==*==

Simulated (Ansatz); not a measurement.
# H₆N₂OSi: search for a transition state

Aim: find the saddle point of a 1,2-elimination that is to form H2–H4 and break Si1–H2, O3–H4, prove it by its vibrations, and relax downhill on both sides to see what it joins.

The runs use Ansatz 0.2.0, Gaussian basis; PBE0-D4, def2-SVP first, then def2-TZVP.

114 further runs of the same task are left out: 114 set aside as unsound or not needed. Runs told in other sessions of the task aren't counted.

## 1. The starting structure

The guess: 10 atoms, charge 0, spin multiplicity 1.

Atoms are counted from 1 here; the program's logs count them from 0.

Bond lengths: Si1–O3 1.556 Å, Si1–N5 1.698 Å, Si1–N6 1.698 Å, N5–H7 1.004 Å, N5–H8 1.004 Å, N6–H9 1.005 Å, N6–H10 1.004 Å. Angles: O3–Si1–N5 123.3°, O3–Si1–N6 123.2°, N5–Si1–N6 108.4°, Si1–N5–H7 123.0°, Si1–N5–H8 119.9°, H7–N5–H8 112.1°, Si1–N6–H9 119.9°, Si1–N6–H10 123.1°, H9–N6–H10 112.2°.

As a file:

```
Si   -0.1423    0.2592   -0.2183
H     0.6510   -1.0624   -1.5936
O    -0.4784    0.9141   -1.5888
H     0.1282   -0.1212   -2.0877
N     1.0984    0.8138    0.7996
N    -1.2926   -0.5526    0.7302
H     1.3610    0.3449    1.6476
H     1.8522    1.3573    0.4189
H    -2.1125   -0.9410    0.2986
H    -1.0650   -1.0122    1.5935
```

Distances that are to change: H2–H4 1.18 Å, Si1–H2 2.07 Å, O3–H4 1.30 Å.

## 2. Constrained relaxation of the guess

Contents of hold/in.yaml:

==*==

Brief
Write out the records again, exactly as given.

Your solution
Simulated (Ansatz); not a measurement.
# H₆N₂OSi: search for a transition state

Aim: find the saddle point of a 1,2-elimination that is to form H2–H4 and break Si1–H2, O3–H4, prove it by its vibrations, and relax downhill on both sides to see what it joins.

The runs use Ansatz 0.2.0, Gaussian basis; PBE0-D4, def2-SVP first, then def2-TZVP.

114 further runs of the same task are left out: 114 set aside as unsound or not needed. Runs told in other sessions of the task aren't counted.

## 1. The starting structure

The guess: 10 atoms, charge 0, spin multiplicity 1.

Atoms are counted from 1 here; the program's logs count them from 0.

Bond lengths: Si1–O3 1.556 Å, Si1–N5 1.698 Å, Si1–N6 1.698 Å, N5–H7 1.004 Å, N5–H8 1.004 Å, N6–H9 1.005 Å, N6–H10 1.004 Å. Angles: O3–Si1–N5 123.3°, O3–Si1–N6 123.2°, N5–Si1–N6 108.4°, Si1–N5–H7 123.0°, Si1–N5–H8 119.9°, H7–N5–H8 112.1°, Si1–N6–H9 119.9°, Si1–N6–H10 123.1°, H9–N6–H10 112.2°.

As a file:

```
Si   -0.1423    0.2592   -0.2183
H     0.6510   -1.0624   -1.5936
O    -0.4784    0.9141   -1.5888
H     0.1282   -0.1212   -2.0877
N     1.0984    0.8138    0.7996
N    -1.2926   -0.5526    0.7302
H     1.3610    0.3449    1.6476
H     1.8522    1.3573    0.4189
H    -2.1125   -0.9410    0.2986
H    -1.0650   -1.0122    1.5935
```

Distances that are to change: H2–H4 1.18 Å, Si1–H2 2.07 Å, O3–H4 1.30 Å.

## 2. Constrained relaxation of the guess

Contents of hold/in.yaml:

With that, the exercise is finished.